##########

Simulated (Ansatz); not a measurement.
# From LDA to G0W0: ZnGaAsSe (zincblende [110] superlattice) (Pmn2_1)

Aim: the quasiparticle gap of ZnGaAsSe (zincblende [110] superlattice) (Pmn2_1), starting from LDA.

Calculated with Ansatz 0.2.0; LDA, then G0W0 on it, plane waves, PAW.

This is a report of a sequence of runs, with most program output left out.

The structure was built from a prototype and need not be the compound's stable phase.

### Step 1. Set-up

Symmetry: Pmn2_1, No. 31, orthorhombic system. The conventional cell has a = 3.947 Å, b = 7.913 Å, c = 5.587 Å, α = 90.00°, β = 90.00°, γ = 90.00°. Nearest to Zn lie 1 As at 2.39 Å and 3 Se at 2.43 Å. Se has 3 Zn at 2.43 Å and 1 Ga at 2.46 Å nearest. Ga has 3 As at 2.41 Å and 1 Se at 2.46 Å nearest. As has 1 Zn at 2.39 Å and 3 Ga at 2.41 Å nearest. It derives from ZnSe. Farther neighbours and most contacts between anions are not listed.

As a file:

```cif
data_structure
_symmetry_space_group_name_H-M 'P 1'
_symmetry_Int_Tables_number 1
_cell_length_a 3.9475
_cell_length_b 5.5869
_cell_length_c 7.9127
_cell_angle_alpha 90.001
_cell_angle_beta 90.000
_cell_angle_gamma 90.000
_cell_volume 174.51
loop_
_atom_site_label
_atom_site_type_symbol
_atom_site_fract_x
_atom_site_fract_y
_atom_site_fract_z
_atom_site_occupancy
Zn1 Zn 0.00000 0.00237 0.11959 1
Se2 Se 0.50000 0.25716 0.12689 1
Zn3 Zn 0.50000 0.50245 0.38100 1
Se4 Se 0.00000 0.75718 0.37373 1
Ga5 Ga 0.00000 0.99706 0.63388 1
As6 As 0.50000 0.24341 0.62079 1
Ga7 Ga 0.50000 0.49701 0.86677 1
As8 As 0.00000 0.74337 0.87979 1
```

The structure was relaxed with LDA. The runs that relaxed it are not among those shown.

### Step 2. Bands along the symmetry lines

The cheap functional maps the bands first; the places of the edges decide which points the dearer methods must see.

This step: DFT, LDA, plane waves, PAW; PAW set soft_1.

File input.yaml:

##########

Work instruction - Your output should be an exact copy of the lines from the top of the listing above to the line with "This is a report", both ends included.

Task solution -
Simulated (Ansatz); not a measurement.
# From LDA to G0W0: ZnGaAsSe (zincblende [110] superlattice) (Pmn2_1)

Aim: the quasiparticle gap of ZnGaAsSe (zincblende [110] superlattice) (Pmn2_1), starting from LDA.

Calculated with Ansatz 0.2.0; LDA, then G0W0 on it, plane waves, PAW.

This is a report of a sequence of runs, with most program output left out.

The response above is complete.